ACTIVITY: Below are some records. Print exactly the lines between the one holding "# YS (Fm-3m) in VASP: a series of runs" and the one holding "## 2. Single point, PBEsol", inclusive, and nothing else.

──────────────────────────────
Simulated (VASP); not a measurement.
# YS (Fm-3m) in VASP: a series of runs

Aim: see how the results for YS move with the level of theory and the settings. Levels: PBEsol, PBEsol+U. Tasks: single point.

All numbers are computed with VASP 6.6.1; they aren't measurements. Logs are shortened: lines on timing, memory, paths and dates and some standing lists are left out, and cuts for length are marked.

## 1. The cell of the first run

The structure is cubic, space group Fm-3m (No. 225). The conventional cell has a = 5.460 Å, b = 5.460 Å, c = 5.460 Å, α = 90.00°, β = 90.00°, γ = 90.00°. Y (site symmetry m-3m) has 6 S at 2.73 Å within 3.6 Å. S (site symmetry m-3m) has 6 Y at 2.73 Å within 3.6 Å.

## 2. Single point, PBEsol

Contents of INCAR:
──────────────────────────────

EXERCISE OUTPUT:
# YS (Fm-3m) in VASP: a series of runs

Aim: see how the results for YS move with the level of theory and the settings. Levels: PBEsol, PBEsol+U. Tasks: single point.

All numbers are computed with VASP 6.6.1; they aren't measurements. Logs are shortened: lines on timing, memory, paths and dates and some standing lists are left out, and cuts for length are marked.

## 1. The cell of the first run

The structure is cubic, space group Fm-3m (No. 225). The conventional cell has a = 5.460 Å, b = 5.460 Å, c = 5.460 Å, α = 90.00°, β = 90.00°, γ = 90.00°. Y (site symmetry m-3m) has 6 S at 2.73 Å within 3.6 Å. S (site symmetry m-3m) has 6 Y at 2.73 Å within 3.6 Å.

## 2. Single point, PBEsol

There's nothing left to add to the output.